**ASSIGNMENT**
Copy the data exactly from the line that contains "exits (nm) |" through the line that contains "2700 | 4700 |", keeping both end lines and leaving out everything else.

**GIVEN RECORDS**
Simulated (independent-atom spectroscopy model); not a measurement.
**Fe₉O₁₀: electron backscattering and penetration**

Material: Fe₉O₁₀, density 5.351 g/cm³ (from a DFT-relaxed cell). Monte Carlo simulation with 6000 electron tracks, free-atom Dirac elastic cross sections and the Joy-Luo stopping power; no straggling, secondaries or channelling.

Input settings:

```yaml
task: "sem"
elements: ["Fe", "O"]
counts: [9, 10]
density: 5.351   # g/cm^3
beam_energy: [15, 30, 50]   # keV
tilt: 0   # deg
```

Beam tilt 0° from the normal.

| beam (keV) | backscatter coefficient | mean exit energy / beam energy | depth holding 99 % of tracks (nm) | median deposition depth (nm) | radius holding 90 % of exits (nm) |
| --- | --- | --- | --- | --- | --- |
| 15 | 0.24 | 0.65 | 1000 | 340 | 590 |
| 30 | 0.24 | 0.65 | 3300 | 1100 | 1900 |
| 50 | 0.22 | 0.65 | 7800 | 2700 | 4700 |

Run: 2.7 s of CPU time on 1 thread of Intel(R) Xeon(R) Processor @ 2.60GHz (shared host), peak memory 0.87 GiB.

**TASK ANSWER**
| beam (keV) | backscatter coefficient | mean exit energy / beam energy | depth holding 99 % of tracks (nm) | median deposition depth (nm) | radius holding 90 % of exits (nm) |
| --- | --- | --- | --- | --- | --- |
| 15 | 0.24 | 0.65 | 1000 | 340 | 590 |
| 30 | 0.24 | 0.65 | 3300 | 1100 | 1900 |
| 50 | 0.22 | 0.65 | 7800 | 2700 | 4700 |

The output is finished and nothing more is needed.